▶ **Work task**
All of the records are to be copied out exactly, with nothing left out.

***** Material provided *****
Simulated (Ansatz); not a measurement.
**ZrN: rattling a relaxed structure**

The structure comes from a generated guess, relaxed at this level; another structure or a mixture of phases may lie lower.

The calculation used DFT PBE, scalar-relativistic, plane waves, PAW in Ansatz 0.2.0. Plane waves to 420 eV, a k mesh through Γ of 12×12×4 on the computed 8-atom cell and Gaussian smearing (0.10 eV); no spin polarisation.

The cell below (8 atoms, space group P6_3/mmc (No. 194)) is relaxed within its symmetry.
*****

▶ **Your response**
Simulated (Ansatz); not a measurement.
**ZrN: rattling a relaxed structure**

The structure comes from a generated guess, relaxed at this level; another structure or a mixture of phases may lie lower.

The calculation used DFT PBE, scalar-relativistic, plane waves, PAW in Ansatz 0.2.0. Plane waves to 420 eV, a k mesh through Γ of 12×12×4 on the computed 8-atom cell and Gaussian smearing (0.10 eV); no spin polarisation.

The cell below (8 atoms, space group P6_3/mmc (No. 194)) is relaxed within its symmetry.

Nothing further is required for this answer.